EXERCISE |
Go to the line containing "### Question" in the records below and print it and every following line exactly, on through the line containing "D, diluted 100-fold with water", then stop.

ENTRIES PROVIDED |
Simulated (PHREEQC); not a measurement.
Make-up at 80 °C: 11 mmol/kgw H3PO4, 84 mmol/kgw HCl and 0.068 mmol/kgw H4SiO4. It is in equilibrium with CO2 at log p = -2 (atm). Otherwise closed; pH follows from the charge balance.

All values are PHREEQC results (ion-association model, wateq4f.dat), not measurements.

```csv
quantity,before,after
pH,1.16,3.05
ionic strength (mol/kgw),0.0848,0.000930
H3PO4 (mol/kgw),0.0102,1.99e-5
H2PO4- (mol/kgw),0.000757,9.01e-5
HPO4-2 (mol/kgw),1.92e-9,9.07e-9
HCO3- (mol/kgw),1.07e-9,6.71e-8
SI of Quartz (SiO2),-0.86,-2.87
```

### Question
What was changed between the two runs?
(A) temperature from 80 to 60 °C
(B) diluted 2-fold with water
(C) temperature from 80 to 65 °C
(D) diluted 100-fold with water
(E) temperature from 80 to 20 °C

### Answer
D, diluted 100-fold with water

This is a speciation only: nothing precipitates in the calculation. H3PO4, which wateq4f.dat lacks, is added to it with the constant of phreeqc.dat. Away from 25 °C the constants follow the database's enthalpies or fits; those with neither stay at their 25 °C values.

ANSWER SECTION |
### Question
What was changed between the two runs?
(A) temperature from 80 to 60 °C
(B) diluted 2-fold with water
(C) temperature from 80 to 65 °C
(D) diluted 100-fold with water
(E) temperature from 80 to 20 °C

### Answer
D, diluted 100-fold with water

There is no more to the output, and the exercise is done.